*REQUIRED ACTION*.
Once the line containing "Psi4 1.11, WB97X/def2-svp: Ag(I)(py)" is found in the entries below, reproduce it and every line after it, stopping at and including the line containing "- scf_type = df (default)"; reproduce nothing else, and keep each line exact.

*INFORMATION SHOWN*.
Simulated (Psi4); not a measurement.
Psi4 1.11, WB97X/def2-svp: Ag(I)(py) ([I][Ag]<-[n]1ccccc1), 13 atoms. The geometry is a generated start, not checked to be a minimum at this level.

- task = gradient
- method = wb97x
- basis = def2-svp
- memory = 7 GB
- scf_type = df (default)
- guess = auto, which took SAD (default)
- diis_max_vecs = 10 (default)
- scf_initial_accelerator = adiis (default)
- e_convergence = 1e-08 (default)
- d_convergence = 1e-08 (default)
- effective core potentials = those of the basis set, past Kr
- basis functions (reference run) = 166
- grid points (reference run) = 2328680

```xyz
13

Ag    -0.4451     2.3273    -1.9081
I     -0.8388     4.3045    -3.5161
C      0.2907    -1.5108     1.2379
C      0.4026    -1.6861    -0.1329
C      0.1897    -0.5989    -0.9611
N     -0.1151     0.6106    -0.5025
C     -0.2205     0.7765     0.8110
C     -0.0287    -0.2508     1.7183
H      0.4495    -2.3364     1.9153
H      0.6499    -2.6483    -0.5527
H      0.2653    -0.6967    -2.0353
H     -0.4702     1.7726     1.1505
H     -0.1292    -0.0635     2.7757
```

*YOUR RESPONSE*.
Psi4 1.11, WB97X/def2-svp: Ag(I)(py) ([I][Ag]<-[n]1ccccc1), 13 atoms. The geometry is a generated start, not checked to be a minimum at this level.

- task = gradient
- method = wb97x
- basis = def2-svp
- memory = 7 GB
- scf_type = df (default)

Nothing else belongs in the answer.